» **WORK TASK**:
Here is the task for the records below: repeat exactly the lines from the one with "The cell is a database's computed one." to the one with "These files were", both included, and nothing else.

» **DATASET EXTRACT**:
--- START ---

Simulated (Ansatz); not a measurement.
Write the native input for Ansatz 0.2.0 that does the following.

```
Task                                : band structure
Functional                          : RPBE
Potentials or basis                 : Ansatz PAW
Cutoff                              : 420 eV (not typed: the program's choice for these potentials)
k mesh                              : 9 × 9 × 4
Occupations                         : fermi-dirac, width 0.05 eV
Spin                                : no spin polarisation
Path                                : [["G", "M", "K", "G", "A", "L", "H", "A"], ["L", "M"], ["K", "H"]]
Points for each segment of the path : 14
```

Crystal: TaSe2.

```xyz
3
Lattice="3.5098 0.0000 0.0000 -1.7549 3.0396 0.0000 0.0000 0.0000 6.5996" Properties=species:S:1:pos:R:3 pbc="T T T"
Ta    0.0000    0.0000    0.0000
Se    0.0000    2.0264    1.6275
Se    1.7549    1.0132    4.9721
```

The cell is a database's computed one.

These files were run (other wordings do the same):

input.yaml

--- END ---

» **EXERCISE ANSWER**:
The cell is a database's computed one.

These files were run (other wordings do the same):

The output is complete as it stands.